#### [Given data]
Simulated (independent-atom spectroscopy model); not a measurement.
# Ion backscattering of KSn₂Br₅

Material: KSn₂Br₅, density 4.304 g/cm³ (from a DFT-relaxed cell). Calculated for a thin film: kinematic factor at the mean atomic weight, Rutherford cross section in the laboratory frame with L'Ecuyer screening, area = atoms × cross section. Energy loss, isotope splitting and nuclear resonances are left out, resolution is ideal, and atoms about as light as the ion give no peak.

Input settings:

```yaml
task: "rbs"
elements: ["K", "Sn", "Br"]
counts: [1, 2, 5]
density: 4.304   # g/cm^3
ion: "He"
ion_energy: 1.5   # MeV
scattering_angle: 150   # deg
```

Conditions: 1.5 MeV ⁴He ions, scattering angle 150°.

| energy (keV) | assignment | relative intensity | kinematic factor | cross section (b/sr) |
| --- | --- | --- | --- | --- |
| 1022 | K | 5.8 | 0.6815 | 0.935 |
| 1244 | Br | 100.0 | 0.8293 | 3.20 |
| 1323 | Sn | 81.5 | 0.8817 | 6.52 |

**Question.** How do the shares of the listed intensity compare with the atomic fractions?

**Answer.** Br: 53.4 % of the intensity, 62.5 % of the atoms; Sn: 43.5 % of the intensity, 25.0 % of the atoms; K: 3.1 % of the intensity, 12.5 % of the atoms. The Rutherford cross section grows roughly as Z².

#### [Activity]
Take the stretch of lines above from the one containing "0.8293 | 3.20 |" through the one containing "the atomic fractions?" and repeat it exactly, adding no other line.

#### [Response area]
| 1244 | Br | 100.0 | 0.8293 | 3.20 |
| 1323 | Sn | 81.5 | 0.8817 | 6.52 |

**Question.** How do the shares of the listed intensity compare with the atomic fractions?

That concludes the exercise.